[DATA SUPPLIED]
====================

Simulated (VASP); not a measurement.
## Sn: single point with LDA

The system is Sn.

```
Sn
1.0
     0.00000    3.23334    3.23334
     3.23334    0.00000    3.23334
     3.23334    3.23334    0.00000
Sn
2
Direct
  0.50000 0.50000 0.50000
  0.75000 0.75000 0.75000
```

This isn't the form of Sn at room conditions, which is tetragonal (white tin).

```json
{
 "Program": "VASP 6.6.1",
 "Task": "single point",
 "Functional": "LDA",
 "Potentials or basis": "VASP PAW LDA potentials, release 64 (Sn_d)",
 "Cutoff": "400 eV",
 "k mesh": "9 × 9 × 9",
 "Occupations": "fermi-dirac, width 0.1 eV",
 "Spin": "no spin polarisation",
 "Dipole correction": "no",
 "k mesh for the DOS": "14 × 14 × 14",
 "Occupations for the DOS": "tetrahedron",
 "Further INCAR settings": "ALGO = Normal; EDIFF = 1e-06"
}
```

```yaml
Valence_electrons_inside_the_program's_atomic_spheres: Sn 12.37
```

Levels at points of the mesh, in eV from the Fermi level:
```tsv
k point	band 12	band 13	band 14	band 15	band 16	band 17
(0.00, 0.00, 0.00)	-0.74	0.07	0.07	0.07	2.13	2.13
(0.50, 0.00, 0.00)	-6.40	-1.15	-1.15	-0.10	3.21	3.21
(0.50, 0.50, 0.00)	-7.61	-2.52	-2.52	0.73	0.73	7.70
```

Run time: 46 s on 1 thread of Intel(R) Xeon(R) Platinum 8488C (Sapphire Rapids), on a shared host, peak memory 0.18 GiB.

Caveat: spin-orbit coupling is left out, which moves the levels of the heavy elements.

====================

[REQUIRED ACTION] An exact repetition of the material above is required, from its first line through the line holding "Run time: 46", with nothing added.

[TASK RESULT]
Simulated (VASP); not a measurement.
## Sn: single point with LDA

The system is Sn.

```
Sn
1.0
     0.00000    3.23334    3.23334
     3.23334    0.00000    3.23334
     3.23334    3.23334    0.00000
Sn
2
Direct
  0.50000 0.50000 0.50000
  0.75000 0.75000 0.75000
```

This isn't the form of Sn at room conditions, which is tetragonal (white tin).

```json
{
 "Program": "VASP 6.6.1",
 "Task": "single point",
 "Functional": "LDA",
 "Potentials or basis": "VASP PAW LDA potentials, release 64 (Sn_d)",
 "Cutoff": "400 eV",
 "k mesh": "9 × 9 × 9",
 "Occupations": "fermi-dirac, width 0.1 eV",
 "Spin": "no spin polarisation",
 "Dipole correction": "no",
 "k mesh for the DOS": "14 × 14 × 14",
 "Occupations for the DOS": "tetrahedron",
 "Further INCAR settings": "ALGO = Normal; EDIFF = 1e-06"
}
```

```yaml
Valence_electrons_inside_the_program's_atomic_spheres: Sn 12.37
```

Levels at points of the mesh, in eV from the Fermi level:
```tsv
k point	band 12	band 13	band 14	band 15	band 16	band 17
(0.00, 0.00, 0.00)	-0.74	0.07	0.07	0.07	2.13	2.13
(0.50, 0.00, 0.00)	-6.40	-1.15	-1.15	-0.10	3.21	3.21
(0.50, 0.50, 0.00)	-7.61	-2.52	-2.52	0.73	0.73	7.70
```

Run time: 46 s on 1 thread of Intel(R) Xeon(R) Platinum 8488C (Sapphire Rapids), on a shared host, peak memory 0.18 GiB.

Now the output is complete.